+++++

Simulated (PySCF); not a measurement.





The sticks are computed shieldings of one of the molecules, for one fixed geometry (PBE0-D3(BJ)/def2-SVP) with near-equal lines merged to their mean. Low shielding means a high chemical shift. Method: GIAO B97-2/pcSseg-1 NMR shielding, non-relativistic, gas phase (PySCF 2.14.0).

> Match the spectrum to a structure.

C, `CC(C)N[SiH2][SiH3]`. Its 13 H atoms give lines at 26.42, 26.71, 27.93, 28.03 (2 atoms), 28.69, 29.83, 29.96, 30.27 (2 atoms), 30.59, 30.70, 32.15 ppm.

+++++

### [ACTIVITY]
Set down again, word for word, the stretch of records from the line with "The sticks are" to the line with "to a structure.", both of those lines included.

### [EXERCISE OUTPUT]
The sticks are computed shieldings of one of the molecules, for one fixed geometry (PBE0-D3(BJ)/def2-SVP) with near-equal lines merged to their mean. Low shielding means a high chemical shift. Method: GIAO B97-2/pcSseg-1 NMR shielding, non-relativistic, gas phase (PySCF 2.14.0).

> Match the spectrum to a structure.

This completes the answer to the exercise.